——————————

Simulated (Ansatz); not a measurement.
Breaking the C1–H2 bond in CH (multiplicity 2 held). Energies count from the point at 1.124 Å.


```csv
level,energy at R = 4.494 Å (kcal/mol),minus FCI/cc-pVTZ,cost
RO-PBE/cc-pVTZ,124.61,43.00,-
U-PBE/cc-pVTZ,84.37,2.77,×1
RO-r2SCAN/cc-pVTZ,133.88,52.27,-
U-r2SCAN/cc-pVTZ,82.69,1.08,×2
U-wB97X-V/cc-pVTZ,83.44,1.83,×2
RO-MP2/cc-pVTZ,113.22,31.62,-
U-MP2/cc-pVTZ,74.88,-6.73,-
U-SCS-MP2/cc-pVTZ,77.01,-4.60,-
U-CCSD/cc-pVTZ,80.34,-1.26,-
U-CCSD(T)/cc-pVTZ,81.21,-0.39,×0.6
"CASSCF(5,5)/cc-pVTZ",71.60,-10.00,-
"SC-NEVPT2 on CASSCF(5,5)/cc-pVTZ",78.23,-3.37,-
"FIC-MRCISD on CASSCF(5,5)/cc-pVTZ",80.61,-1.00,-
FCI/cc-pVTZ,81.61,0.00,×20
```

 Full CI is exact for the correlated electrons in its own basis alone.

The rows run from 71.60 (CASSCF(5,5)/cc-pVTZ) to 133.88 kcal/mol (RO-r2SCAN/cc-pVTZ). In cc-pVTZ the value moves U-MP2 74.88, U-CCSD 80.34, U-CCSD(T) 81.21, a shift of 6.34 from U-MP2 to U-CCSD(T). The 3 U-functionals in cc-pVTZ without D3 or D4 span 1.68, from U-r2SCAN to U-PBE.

——————————

= Work instruction =
Please write out exactly the lines from the start of the data through the line that contains "Full CI is exact", both ends included, and nothing else.

= Worked solution =
Simulated (Ansatz); not a measurement.
Breaking the C1–H2 bond in CH (multiplicity 2 held). Energies count from the point at 1.124 Å.


```csv
level,energy at R = 4.494 Å (kcal/mol),minus FCI/cc-pVTZ,cost
RO-PBE/cc-pVTZ,124.61,43.00,-
U-PBE/cc-pVTZ,84.37,2.77,×1
RO-r2SCAN/cc-pVTZ,133.88,52.27,-
U-r2SCAN/cc-pVTZ,82.69,1.08,×2
U-wB97X-V/cc-pVTZ,83.44,1.83,×2
RO-MP2/cc-pVTZ,113.22,31.62,-
U-MP2/cc-pVTZ,74.88,-6.73,-
U-SCS-MP2/cc-pVTZ,77.01,-4.60,-
U-CCSD/cc-pVTZ,80.34,-1.26,-
U-CCSD(T)/cc-pVTZ,81.21,-0.39,×0.6
"CASSCF(5,5)/cc-pVTZ",71.60,-10.00,-
"SC-NEVPT2 on CASSCF(5,5)/cc-pVTZ",78.23,-3.37,-
"FIC-MRCISD on CASSCF(5,5)/cc-pVTZ",80.61,-1.00,-
FCI/cc-pVTZ,81.61,0.00,×20
```

 Full CI is exact for the correlated electrons in its own basis alone.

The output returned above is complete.